• [Work instruction]
Please return every line of the listing. Keep each one exact.

_ _ _ _ _

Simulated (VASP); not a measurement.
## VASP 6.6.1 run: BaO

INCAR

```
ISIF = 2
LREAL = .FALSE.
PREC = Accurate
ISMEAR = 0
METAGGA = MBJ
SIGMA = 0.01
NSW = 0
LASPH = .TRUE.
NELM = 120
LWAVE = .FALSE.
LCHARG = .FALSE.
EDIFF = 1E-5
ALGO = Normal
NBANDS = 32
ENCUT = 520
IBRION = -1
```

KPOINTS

_ _ _ _ _

• [Solution]
Simulated (VASP); not a measurement.
## VASP 6.6.1 run: BaO

INCAR

```
ISIF = 2
LREAL = .FALSE.
PREC = Accurate
ISMEAR = 0
METAGGA = MBJ
SIGMA = 0.01
NSW = 0
LASPH = .TRUE.
NELM = 120
LWAVE = .FALSE.
LCHARG = .FALSE.
EDIFF = 1E-5
ALGO = Normal
NBANDS = 32
ENCUT = 520
IBRION = -1
```

KPOINTS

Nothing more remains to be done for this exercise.